- WORK REQUEST
Set down each line from the start of the material exactly, please, up to and including the one that contains "Answer: -0.1 GPa.".

- RECORDS SUPPLIED
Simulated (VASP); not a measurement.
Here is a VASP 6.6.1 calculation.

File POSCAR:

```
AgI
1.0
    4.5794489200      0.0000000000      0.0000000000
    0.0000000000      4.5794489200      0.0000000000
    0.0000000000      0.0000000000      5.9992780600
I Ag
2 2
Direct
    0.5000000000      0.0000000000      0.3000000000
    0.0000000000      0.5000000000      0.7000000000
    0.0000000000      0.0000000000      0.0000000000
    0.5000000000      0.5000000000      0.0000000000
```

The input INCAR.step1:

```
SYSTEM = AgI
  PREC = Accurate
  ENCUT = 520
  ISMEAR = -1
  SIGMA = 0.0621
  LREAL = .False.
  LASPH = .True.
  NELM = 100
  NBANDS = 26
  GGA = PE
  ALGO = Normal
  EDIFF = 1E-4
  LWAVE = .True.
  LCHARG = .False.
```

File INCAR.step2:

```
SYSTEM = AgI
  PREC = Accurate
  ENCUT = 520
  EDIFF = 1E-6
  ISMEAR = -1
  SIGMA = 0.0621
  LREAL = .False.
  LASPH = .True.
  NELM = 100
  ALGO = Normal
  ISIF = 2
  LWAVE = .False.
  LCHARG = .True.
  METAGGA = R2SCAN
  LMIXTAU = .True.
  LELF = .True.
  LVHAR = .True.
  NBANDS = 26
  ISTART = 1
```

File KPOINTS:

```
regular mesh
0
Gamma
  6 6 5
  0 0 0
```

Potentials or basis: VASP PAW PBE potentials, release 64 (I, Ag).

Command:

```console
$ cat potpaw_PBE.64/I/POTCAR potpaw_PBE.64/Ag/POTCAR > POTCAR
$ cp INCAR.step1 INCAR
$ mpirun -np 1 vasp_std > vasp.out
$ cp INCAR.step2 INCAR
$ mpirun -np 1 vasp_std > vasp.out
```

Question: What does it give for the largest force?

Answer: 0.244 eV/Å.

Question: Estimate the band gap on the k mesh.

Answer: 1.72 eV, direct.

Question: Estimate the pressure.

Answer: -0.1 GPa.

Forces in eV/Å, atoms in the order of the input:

- RESPONSE AREA
Simulated (VASP); not a measurement.
Here is a VASP 6.6.1 calculation.

File POSCAR:

```
AgI
1.0
    4.5794489200      0.0000000000      0.0000000000
    0.0000000000      4.5794489200      0.0000000000
    0.0000000000      0.0000000000      5.9992780600
I Ag
2 2
Direct
    0.5000000000      0.0000000000      0.3000000000
    0.0000000000      0.5000000000      0.7000000000
    0.0000000000      0.0000000000      0.0000000000
    0.5000000000      0.5000000000      0.0000000000
```

The input INCAR.step1:

```
SYSTEM = AgI
  PREC = Accurate
  ENCUT = 520
  ISMEAR = -1
  SIGMA = 0.0621
  LREAL = .False.
  LASPH = .True.
  NELM = 100
  NBANDS = 26
  GGA = PE
  ALGO = Normal
  EDIFF = 1E-4
  LWAVE = .True.
  LCHARG = .False.
```

File INCAR.step2:

```
SYSTEM = AgI
  PREC = Accurate
  ENCUT = 520
  EDIFF = 1E-6
  ISMEAR = -1
  SIGMA = 0.0621
  LREAL = .False.
  LASPH = .True.
  NELM = 100
  ALGO = Normal
  ISIF = 2
  LWAVE = .False.
  LCHARG = .True.
  METAGGA = R2SCAN
  LMIXTAU = .True.
  LELF = .True.
  LVHAR = .True.
  NBANDS = 26
  ISTART = 1
```

File KPOINTS:

```
regular mesh
0
Gamma
  6 6 5
  0 0 0
```

Potentials or basis: VASP PAW PBE potentials, release 64 (I, Ag).

Command:

```console
$ cat potpaw_PBE.64/I/POTCAR potpaw_PBE.64/Ag/POTCAR > POTCAR
$ cp INCAR.step1 INCAR
$ mpirun -np 1 vasp_std > vasp.out
$ cp INCAR.step2 INCAR
$ mpirun -np 1 vasp_std > vasp.out
```

Question: What does it give for the largest force?

Answer: 0.244 eV/Å.

Question: Estimate the band gap on the k mesh.

Answer: 1.72 eV, direct.

Question: Estimate the pressure.

Answer: -0.1 GPa.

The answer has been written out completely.